== Data for review ==

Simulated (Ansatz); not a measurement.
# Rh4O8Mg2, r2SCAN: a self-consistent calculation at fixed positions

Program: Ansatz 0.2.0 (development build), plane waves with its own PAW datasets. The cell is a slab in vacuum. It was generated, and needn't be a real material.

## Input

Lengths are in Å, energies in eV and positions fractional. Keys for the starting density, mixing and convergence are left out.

===

Work order: Return the records above in their entirety, exactly as they appear.

Answer space:
Simulated (Ansatz); not a measurement.
# Rh4O8Mg2, r2SCAN: a self-consistent calculation at fixed positions

Program: Ansatz 0.2.0 (development build), plane waves with its own PAW datasets. The cell is a slab in vacuum. It was generated, and needn't be a real material.

## Input

Lengths are in Å, energies in eV and positions fractional. Keys for the starting density, mixing and convergence are left out.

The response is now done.